· · ·

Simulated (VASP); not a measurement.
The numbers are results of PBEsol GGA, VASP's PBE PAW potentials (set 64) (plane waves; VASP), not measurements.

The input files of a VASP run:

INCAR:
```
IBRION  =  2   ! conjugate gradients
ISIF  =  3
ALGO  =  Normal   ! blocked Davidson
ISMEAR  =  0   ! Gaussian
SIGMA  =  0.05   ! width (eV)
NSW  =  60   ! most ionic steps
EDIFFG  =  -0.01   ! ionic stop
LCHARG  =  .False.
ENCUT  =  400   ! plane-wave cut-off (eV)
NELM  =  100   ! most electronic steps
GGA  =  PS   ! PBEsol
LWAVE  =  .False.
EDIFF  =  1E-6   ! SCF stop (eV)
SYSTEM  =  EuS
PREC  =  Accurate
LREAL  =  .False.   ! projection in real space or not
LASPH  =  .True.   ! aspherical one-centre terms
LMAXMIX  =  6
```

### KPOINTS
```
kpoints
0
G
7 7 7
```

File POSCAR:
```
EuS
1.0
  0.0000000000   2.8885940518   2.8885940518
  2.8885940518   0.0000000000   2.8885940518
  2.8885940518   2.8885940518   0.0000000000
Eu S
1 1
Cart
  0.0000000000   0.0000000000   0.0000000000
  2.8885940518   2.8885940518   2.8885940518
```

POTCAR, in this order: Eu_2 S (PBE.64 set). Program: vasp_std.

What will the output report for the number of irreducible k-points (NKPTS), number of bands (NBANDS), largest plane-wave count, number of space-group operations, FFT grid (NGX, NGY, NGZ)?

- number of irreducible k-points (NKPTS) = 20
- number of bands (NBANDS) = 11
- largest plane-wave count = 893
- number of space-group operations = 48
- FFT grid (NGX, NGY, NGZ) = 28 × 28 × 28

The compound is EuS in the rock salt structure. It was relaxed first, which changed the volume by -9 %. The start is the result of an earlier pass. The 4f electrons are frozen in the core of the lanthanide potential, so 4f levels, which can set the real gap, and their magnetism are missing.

· · ·

Exercise ▸
Output the lines above exactly, but only those between the line holding "- largest plane-wave count = 893" and the line holding "- FFT grid (NGX, NGY, NGZ) = 28 × 28 × 28", inclusive.

Your solution ▸
- largest plane-wave count = 893
- number of space-group operations = 48
- FFT grid (NGX, NGY, NGZ) = 28 × 28 × 28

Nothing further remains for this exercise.